_Work instruction:_
Every line from the beginning of the data through the line containing "mesh: 8 × 6 × 4" should be reproduced exactly, and no further lines should be output.

_Recorded information:_
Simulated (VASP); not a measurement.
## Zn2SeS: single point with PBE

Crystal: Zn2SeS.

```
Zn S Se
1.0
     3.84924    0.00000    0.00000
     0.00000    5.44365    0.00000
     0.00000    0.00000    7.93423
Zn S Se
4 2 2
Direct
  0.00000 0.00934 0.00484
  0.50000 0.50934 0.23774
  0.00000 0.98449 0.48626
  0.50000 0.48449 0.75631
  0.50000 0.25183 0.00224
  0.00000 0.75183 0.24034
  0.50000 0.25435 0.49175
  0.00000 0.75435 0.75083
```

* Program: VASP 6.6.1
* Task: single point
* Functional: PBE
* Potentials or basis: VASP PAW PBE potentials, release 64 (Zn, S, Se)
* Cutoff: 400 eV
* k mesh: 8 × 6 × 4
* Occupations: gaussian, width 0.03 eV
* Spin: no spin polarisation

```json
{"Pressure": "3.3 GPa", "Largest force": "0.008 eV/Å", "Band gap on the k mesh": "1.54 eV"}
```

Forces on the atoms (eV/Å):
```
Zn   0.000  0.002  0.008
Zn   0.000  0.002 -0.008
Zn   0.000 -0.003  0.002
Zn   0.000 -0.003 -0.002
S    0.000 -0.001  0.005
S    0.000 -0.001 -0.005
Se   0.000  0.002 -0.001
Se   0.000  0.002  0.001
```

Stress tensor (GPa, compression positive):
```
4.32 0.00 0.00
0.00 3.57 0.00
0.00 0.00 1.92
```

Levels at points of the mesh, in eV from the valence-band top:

_Task solution:_
Simulated (VASP); not a measurement.
## Zn2SeS: single point with PBE

Crystal: Zn2SeS.

```
Zn S Se
1.0
     3.84924    0.00000    0.00000
     0.00000    5.44365    0.00000
     0.00000    0.00000    7.93423
Zn S Se
4 2 2
Direct
  0.00000 0.00934 0.00484
  0.50000 0.50934 0.23774
  0.00000 0.98449 0.48626
  0.50000 0.48449 0.75631
  0.50000 0.25183 0.00224
  0.00000 0.75183 0.24034
  0.50000 0.25435 0.49175
  0.00000 0.75435 0.75083
```

* Program: VASP 6.6.1
* Task: single point
* Functional: PBE
* Potentials or basis: VASP PAW PBE potentials, release 64 (Zn, S, Se)
* Cutoff: 400 eV
* k mesh: 8 × 6 × 4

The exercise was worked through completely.